## Record set
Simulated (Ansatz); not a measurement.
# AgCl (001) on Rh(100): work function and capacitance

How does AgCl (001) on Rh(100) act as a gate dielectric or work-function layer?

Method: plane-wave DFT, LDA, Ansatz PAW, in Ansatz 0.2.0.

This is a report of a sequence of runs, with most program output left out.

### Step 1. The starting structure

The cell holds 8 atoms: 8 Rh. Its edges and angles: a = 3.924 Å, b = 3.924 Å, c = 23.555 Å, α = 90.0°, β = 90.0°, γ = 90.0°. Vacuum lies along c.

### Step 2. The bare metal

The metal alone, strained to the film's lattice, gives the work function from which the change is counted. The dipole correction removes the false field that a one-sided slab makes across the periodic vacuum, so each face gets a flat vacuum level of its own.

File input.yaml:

## Action item
The data above is to be restated line for line, word for word.

## Result
Simulated (Ansatz); not a measurement.
# AgCl (001) on Rh(100): work function and capacitance

How does AgCl (001) on Rh(100) act as a gate dielectric or work-function layer?

Method: plane-wave DFT, LDA, Ansatz PAW, in Ansatz 0.2.0.

This is a report of a sequence of runs, with most program output left out.

### Step 1. The starting structure

The cell holds 8 atoms: 8 Rh. Its edges and angles: a = 3.924 Å, b = 3.924 Å, c = 23.555 Å, α = 90.0°, β = 90.0°, γ = 90.0°. Vacuum lies along c.

### Step 2. The bare metal

The metal alone, strained to the film's lattice, gives the work function from which the change is counted. The dipole correction removes the false field that a one-sided slab makes across the periodic vacuum, so each face gets a flat vacuum level of its own.

File input.yaml:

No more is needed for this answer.